Please output exactly the part of the records below that opens with the line containing "GHz [GFN2-xTB] |" and closes with the line containing "H) ppm [GIAO PBE0/pcSseg-1] |", both lines included, and nothing else.

#### INPUT DATA

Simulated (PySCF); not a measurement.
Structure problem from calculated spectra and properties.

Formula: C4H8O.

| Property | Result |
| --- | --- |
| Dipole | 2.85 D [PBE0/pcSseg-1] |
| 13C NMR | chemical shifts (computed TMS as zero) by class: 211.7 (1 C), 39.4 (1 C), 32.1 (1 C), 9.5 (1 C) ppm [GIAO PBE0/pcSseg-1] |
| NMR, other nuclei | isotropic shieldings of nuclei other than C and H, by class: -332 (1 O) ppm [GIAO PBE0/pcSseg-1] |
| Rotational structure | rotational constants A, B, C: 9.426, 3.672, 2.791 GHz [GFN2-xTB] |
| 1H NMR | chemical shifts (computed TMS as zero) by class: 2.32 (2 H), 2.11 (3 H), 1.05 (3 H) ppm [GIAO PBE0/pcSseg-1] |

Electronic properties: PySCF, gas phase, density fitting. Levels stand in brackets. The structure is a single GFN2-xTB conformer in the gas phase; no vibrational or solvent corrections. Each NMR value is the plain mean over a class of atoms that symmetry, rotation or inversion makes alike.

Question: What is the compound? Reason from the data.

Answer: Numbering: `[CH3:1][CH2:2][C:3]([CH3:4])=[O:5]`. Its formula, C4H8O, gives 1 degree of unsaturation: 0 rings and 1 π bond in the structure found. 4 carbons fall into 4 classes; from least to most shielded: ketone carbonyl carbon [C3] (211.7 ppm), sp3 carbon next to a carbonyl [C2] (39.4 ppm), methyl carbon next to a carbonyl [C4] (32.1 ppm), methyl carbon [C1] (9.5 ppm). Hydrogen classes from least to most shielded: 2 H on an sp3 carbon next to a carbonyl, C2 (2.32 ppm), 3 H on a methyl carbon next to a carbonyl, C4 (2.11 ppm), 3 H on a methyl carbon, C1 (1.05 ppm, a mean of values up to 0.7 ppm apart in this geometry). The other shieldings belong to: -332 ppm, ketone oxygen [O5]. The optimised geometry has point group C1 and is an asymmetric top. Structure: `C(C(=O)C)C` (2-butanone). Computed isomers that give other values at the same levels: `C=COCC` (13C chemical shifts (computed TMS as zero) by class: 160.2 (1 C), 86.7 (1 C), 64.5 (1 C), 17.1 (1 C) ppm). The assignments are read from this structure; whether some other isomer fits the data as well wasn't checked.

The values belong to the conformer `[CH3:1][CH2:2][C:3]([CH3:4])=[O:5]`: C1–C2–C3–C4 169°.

########

YOUR RESPONSE:
| Rotational structure | rotational constants A, B, C: 9.426, 3.672, 2.791 GHz [GFN2-xTB] |
| 1H NMR | chemical shifts (computed TMS as zero) by class: 2.32 (2 H), 2.11 (3 H), 1.05 (3 H) ppm [GIAO PBE0/pcSseg-1] |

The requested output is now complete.